Available data:
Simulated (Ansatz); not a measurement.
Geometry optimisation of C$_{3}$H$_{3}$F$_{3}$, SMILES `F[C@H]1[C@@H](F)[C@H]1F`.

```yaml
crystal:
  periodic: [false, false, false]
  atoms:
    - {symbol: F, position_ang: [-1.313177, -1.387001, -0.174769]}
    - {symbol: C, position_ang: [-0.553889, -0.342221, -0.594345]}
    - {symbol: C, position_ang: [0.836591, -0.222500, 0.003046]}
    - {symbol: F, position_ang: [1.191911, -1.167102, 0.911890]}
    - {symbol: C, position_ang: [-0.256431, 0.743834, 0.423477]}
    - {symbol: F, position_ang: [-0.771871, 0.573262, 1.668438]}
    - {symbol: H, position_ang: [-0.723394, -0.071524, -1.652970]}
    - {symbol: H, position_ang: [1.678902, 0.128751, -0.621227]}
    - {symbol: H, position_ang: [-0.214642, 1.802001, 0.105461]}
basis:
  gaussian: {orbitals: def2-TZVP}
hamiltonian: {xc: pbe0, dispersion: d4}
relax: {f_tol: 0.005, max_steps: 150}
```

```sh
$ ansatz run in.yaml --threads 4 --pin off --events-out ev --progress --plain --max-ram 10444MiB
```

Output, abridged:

Exercise: Word for word, retype each record.

Written answer:
Simulated (Ansatz); not a measurement.
Geometry optimisation of C$_{3}$H$_{3}$F$_{3}$, SMILES `F[C@H]1[C@@H](F)[C@H]1F`.

```yaml
crystal:
  periodic: [false, false, false]
  atoms:
    - {symbol: F, position_ang: [-1.313177, -1.387001, -0.174769]}
    - {symbol: C, position_ang: [-0.553889, -0.342221, -0.594345]}
    - {symbol: C, position_ang: [0.836591, -0.222500, 0.003046]}
    - {symbol: F, position_ang: [1.191911, -1.167102, 0.911890]}
    - {symbol: C, position_ang: [-0.256431, 0.743834, 0.423477]}
    - {symbol: F, position_ang: [-0.771871, 0.573262, 1.668438]}
    - {symbol: H, position_ang: [-0.723394, -0.071524, -1.652970]}
    - {symbol: H, position_ang: [1.678902, 0.128751, -0.621227]}
    - {symbol: H, position_ang: [-0.214642, 1.802001, 0.105461]}
basis:
  gaussian: {orbitals: def2-TZVP}
hamiltonian: {xc: pbe0, dispersion: d4}
relax: {f_tol: 0.005, max_steps: 150}
```

```sh
$ ansatz run in.yaml --threads 4 --pin off --events-out ev --progress --plain --max-ram 10444MiB
```

Output, abridged:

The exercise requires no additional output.